**ENTRIES PROVIDED**.
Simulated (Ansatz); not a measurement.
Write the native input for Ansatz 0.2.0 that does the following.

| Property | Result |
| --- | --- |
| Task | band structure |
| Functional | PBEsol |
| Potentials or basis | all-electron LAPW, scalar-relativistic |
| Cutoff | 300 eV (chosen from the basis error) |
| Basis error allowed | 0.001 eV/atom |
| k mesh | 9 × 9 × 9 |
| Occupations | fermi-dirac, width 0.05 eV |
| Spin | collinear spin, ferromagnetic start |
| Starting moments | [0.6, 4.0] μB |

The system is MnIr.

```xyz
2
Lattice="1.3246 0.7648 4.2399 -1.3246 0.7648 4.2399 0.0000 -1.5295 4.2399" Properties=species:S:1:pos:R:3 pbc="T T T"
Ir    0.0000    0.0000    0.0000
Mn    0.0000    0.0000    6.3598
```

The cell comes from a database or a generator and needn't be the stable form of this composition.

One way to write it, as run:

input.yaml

**ASSIGNMENT**. The whole listing needs copying. Write it out exactly.

**ANSWER SPACE**.
Simulated (Ansatz); not a measurement.
Write the native input for Ansatz 0.2.0 that does the following.

| Property | Result |
| --- | --- |
| Task | band structure |
| Functional | PBEsol |
| Potentials or basis | all-electron LAPW, scalar-relativistic |
| Cutoff | 300 eV (chosen from the basis error) |
| Basis error allowed | 0.001 eV/atom |
| k mesh | 9 × 9 × 9 |
| Occupations | fermi-dirac, width 0.05 eV |
| Spin | collinear spin, ferromagnetic start |
| Starting moments | [0.6, 4.0] μB |

The system is MnIr.

```xyz
2
Lattice="1.3246 0.7648 4.2399 -1.3246 0.7648 4.2399 0.0000 -1.5295 4.2399" Properties=species:S:1:pos:R:3 pbc="T T T"
Ir    0.0000    0.0000    0.0000
Mn    0.0000    0.0000    6.3598
```

The cell comes from a database or a generator and needn't be the stable form of this composition.

One way to write it, as run:

input.yaml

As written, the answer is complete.